Record excerpts:
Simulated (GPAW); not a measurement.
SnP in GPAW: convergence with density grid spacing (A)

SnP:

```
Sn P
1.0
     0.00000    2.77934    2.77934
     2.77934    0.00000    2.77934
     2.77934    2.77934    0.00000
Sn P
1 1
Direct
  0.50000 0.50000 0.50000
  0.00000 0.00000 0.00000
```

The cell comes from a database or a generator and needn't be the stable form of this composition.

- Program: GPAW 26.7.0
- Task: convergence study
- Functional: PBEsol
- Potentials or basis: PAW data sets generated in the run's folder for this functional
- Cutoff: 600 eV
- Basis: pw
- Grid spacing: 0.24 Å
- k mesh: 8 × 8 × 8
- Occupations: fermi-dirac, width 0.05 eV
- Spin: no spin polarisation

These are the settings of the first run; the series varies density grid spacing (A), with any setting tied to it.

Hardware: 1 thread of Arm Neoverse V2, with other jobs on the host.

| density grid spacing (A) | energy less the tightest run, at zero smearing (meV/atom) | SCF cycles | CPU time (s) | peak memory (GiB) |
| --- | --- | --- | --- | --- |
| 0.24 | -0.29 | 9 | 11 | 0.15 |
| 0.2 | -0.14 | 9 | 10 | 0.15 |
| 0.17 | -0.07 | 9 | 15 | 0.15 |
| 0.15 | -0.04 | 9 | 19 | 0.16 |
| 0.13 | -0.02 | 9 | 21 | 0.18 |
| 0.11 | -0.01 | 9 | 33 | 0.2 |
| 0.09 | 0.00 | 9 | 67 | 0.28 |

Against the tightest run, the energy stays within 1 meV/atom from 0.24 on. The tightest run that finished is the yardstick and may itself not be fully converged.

Work task: Everything above from the line with "- Cutoff: 600 eV" to the line with "67 | 0.28 |", both included, must be repeated exactly, and nothing outside that range.

Task result:
- Cutoff: 600 eV
- Basis: pw
- Grid spacing: 0.24 Å
- k mesh: 8 × 8 × 8
- Occupations: fermi-dirac, width 0.05 eV
- Spin: no spin polarisation

These are the settings of the first run; the series varies density grid spacing (A), with any setting tied to it.

Hardware: 1 thread of Arm Neoverse V2, with other jobs on the host.

| density grid spacing (A) | energy less the tightest run, at zero smearing (meV/atom) | SCF cycles | CPU time (s) | peak memory (GiB) |
| --- | --- | --- | --- | --- |
| 0.24 | -0.29 | 9 | 11 | 0.15 |
| 0.2 | -0.14 | 9 | 10 | 0.15 |
| 0.17 | -0.07 | 9 | 15 | 0.15 |
| 0.15 | -0.04 | 9 | 19 | 0.16 |
| 0.13 | -0.02 | 9 | 21 | 0.18 |
| 0.11 | -0.01 | 9 | 33 | 0.2 |
| 0.09 | 0.00 | 9 | 67 | 0.28 |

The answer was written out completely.